**Information provided:**
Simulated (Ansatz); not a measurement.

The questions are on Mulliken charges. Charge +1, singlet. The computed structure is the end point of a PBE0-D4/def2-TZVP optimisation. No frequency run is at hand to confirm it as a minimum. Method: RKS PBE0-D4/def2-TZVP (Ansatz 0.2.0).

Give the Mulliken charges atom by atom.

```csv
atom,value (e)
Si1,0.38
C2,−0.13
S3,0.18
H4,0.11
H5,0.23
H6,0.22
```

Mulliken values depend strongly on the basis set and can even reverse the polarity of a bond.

**Work order:** Retype each entry exactly, missing none.

**Response area:**
Simulated (Ansatz); not a measurement.

The questions are on Mulliken charges. Charge +1, singlet. The computed structure is the end point of a PBE0-D4/def2-TZVP optimisation. No frequency run is at hand to confirm it as a minimum. Method: RKS PBE0-D4/def2-TZVP (Ansatz 0.2.0).

Give the Mulliken charges atom by atom.

```csv
atom,value (e)
Si1,0.38
C2,−0.13
S3,0.18
H4,0.11
H5,0.23
H6,0.22
```

Mulliken values depend strongly on the basis set and can even reverse the polarity of a bond.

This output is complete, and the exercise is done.